• TASK ITEM
Reproduce all entries precisely as they are written.

━━━━━━━━━━━━━━━━━━━━

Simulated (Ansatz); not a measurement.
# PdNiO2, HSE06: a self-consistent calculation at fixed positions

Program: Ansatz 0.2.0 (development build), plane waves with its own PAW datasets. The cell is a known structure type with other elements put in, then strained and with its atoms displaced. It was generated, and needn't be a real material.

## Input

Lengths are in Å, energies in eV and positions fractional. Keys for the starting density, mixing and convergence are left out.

━━━━━━━━━━━━━━━━━━━━

• ANSWER AREA
Simulated (Ansatz); not a measurement.
# PdNiO2, HSE06: a self-consistent calculation at fixed positions

Program: Ansatz 0.2.0 (development build), plane waves with its own PAW datasets. The cell is a known structure type with other elements put in, then strained and with its atoms displaced. It was generated, and needn't be a real material.

## Input

Lengths are in Å, energies in eV and positions fractional. Keys for the starting density, mixing and convergence are left out.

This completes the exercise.